> Brief
Starting at the first line and ending at the last, output the data exactly.

* * * * *

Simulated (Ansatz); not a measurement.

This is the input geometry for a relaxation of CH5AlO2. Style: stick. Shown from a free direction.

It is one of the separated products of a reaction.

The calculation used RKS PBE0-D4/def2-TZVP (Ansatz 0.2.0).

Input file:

* * * * *

> Response box
Simulated (Ansatz); not a measurement.

This is the input geometry for a relaxation of CH5AlO2. Style: stick. Shown from a free direction.

It is one of the separated products of a reaction.

The calculation used RKS PBE0-D4/def2-TZVP (Ansatz 0.2.0).

Input file:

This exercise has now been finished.